** Opening Material shown block **

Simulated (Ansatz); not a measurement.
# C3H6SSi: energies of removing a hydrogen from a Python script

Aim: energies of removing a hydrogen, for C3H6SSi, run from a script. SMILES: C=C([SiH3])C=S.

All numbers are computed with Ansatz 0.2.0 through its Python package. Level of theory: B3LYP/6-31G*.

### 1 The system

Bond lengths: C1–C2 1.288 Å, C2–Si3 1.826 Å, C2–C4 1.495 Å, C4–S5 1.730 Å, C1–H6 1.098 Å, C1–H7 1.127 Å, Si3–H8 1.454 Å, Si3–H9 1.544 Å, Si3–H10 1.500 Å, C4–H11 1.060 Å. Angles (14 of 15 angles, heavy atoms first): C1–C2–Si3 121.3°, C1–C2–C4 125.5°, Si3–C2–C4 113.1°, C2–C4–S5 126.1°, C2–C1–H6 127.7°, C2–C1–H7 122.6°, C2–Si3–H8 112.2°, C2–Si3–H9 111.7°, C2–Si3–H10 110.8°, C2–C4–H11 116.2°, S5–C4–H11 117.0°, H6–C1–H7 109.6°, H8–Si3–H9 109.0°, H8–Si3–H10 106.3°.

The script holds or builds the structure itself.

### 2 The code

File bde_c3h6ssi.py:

** Closing Material shown block **

Assigned task — Print, without alteration, only the lines above between the one holding "# C3H6SSi: energies" and the one holding "### 2 The code", inclusive.

Exercise result —
# C3H6SSi: energies of removing a hydrogen from a Python script

Aim: energies of removing a hydrogen, for C3H6SSi, run from a script. SMILES: C=C([SiH3])C=S.

All numbers are computed with Ansatz 0.2.0 through its Python package. Level of theory: B3LYP/6-31G*.

### 1 The system

Bond lengths: C1–C2 1.288 Å, C2–Si3 1.826 Å, C2–C4 1.495 Å, C4–S5 1.730 Å, C1–H6 1.098 Å, C1–H7 1.127 Å, Si3–H8 1.454 Å, Si3–H9 1.544 Å, Si3–H10 1.500 Å, C4–H11 1.060 Å. Angles (14 of 15 angles, heavy atoms first): C1–C2–Si3 121.3°, C1–C2–C4 125.5°, Si3–C2–C4 113.1°, C2–C4–S5 126.1°, C2–C1–H6 127.7°, C2–C1–H7 122.6°, C2–Si3–H8 112.2°, C2–Si3–H9 111.7°, C2–Si3–H10 110.8°, C2–C4–H11 116.2°, S5–C4–H11 117.0°, H6–C1–H7 109.6°, H8–Si3–H9 109.0°, H8–Si3–H10 106.3°.

The script holds or builds the structure itself.

### 2 The code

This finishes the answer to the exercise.